--- REQUIRED ACTION ---
The full set of entries below is to be returned unchanged.

--- GIVEN RECORDS ---
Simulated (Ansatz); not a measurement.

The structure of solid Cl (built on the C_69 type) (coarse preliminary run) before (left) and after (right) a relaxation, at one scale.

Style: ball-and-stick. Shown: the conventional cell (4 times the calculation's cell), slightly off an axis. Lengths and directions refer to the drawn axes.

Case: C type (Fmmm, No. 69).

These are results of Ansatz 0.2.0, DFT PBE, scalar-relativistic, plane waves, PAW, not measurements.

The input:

--- RESULT ---
Simulated (Ansatz); not a measurement.

The structure of solid Cl (built on the C_69 type) (coarse preliminary run) before (left) and after (right) a relaxation, at one scale.

Style: ball-and-stick. Shown: the conventional cell (4 times the calculation's cell), slightly off an axis. Lengths and directions refer to the drawn axes.

Case: C type (Fmmm, No. 69).

These are results of Ansatz 0.2.0, DFT PBE, scalar-relativistic, plane waves, PAW, not measurements.

The input:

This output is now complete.